*Brief*: Print out every entry, keeping each line identical to the original.

*Dataset records*:

Start of Block

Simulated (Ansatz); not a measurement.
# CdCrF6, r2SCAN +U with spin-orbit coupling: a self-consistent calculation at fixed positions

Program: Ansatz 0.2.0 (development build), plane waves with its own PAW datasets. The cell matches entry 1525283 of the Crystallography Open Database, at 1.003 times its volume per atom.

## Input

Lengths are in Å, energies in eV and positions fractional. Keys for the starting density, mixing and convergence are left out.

End of Block

*Response area*:
Simulated (Ansatz); not a measurement.
# CdCrF6, r2SCAN +U with spin-orbit coupling: a self-consistent calculation at fixed positions

Program: Ansatz 0.2.0 (development build), plane waves with its own PAW datasets. The cell matches entry 1525283 of the Crystallography Open Database, at 1.003 times its volume per atom.

## Input

Lengths are in Å, energies in eV and positions fractional. Keys for the starting density, mixing and convergence are left out.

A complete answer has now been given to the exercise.